Material shown
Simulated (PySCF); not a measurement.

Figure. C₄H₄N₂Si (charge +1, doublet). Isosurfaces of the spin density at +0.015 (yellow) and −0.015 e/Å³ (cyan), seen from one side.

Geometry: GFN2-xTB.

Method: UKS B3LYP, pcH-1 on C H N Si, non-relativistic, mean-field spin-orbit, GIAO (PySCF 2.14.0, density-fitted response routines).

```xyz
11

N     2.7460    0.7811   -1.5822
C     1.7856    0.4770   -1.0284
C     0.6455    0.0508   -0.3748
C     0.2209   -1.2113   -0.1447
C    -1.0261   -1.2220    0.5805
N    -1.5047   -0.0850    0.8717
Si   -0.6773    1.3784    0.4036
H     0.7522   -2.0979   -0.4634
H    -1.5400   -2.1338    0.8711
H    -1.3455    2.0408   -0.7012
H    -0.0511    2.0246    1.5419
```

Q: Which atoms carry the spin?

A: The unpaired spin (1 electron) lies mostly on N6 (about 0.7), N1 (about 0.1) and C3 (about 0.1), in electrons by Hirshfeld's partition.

Action item
With nothing left out, print the data above exactly.

Task response
Simulated (PySCF); not a measurement.

Figure. C₄H₄N₂Si (charge +1, doublet). Isosurfaces of the spin density at +0.015 (yellow) and −0.015 e/Å³ (cyan), seen from one side.

Geometry: GFN2-xTB.

Method: UKS B3LYP, pcH-1 on C H N Si, non-relativistic, mean-field spin-orbit, GIAO (PySCF 2.14.0, density-fitted response routines).

```xyz
11

N     2.7460    0.7811   -1.5822
C     1.7856    0.4770   -1.0284
C     0.6455    0.0508   -0.3748
C     0.2209   -1.2113   -0.1447
C    -1.0261   -1.2220    0.5805
N    -1.5047   -0.0850    0.8717
Si   -0.6773    1.3784    0.4036
H     0.7522   -2.0979   -0.4634
H    -1.5400   -2.1338    0.8711
H    -1.3455    2.0408   -0.7012
H    -0.0511    2.0246    1.5419
```

Q: Which atoms carry the spin?

A: The unpaired spin (1 electron) lies mostly on N6 (about 0.7), N1 (about 0.1) and C3 (about 0.1), in electrons by Hirshfeld's partition.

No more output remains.